**Material provided:**
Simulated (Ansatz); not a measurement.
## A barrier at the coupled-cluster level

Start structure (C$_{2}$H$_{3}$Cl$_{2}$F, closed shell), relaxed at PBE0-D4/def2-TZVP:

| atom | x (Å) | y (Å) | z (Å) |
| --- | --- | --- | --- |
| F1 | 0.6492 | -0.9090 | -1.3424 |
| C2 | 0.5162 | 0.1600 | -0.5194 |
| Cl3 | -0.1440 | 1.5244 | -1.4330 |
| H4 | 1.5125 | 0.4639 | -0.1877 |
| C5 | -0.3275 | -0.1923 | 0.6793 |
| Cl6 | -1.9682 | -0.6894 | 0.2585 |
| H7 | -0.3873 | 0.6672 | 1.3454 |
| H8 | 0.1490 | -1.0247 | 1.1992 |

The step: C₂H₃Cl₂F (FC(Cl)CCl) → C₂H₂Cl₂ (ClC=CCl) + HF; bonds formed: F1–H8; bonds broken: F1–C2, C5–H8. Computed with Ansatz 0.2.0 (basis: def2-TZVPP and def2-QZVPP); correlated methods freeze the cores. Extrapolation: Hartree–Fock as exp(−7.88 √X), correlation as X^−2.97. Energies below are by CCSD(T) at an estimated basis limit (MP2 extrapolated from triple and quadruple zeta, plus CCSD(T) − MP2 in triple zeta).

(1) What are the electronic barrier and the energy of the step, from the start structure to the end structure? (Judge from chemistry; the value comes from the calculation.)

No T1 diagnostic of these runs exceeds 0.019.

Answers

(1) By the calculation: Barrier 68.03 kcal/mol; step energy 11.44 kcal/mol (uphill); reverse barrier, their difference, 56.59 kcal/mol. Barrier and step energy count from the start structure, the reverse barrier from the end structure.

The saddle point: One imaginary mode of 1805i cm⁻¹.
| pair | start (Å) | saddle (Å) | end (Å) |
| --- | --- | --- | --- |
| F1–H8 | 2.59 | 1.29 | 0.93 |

**Work order:**
Retype exactly the lines of the data above that fall between the line with "-0.9090 | -1.3424 |" and the line with "No T1 diagnostic of these runs exceeds 0.019.", inclusive, and add nothing.

**Exercise answer:**
| F1 | 0.6492 | -0.9090 | -1.3424 |
| C2 | 0.5162 | 0.1600 | -0.5194 |
| Cl3 | -0.1440 | 1.5244 | -1.4330 |
| H4 | 1.5125 | 0.4639 | -0.1877 |
| C5 | -0.3275 | -0.1923 | 0.6793 |
| Cl6 | -1.9682 | -0.6894 | 0.2585 |
| H7 | -0.3873 | 0.6672 | 1.3454 |
| H8 | 0.1490 | -1.0247 | 1.1992 |

The step: C₂H₃Cl₂F (FC(Cl)CCl) → C₂H₂Cl₂ (ClC=CCl) + HF; bonds formed: F1–H8; bonds broken: F1–C2, C5–H8. Computed with Ansatz 0.2.0 (basis: def2-TZVPP and def2-QZVPP); correlated methods freeze the cores. Extrapolation: Hartree–Fock as exp(−7.88 √X), correlation as X^−2.97. Energies below are by CCSD(T) at an estimated basis limit (MP2 extrapolated from triple and quadruple zeta, plus CCSD(T) − MP2 in triple zeta).

(1) What are the electronic barrier and the energy of the step, from the start structure to the end structure? (Judge from chemistry; the value comes from the calculation.)

No T1 diagnostic of these runs exceeds 0.019.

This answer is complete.